Reproduce the records exactly, beginning with their first line and ending with the line that contains "Which smearing scheme", and output nothing more.

····················

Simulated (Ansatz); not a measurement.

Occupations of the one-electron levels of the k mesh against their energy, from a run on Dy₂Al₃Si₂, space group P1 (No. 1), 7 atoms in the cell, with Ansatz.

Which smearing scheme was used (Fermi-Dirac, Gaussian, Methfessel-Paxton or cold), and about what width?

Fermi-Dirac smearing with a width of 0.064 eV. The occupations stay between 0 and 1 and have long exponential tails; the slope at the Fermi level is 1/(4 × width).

····················

Exercise result:
Simulated (Ansatz); not a measurement.

Occupations of the one-electron levels of the k mesh against their energy, from a run on Dy₂Al₃Si₂, space group P1 (No. 1), 7 atoms in the cell, with Ansatz.

Which smearing scheme was used (Fermi-Dirac, Gaussian, Methfessel-Paxton or cold), and about what width?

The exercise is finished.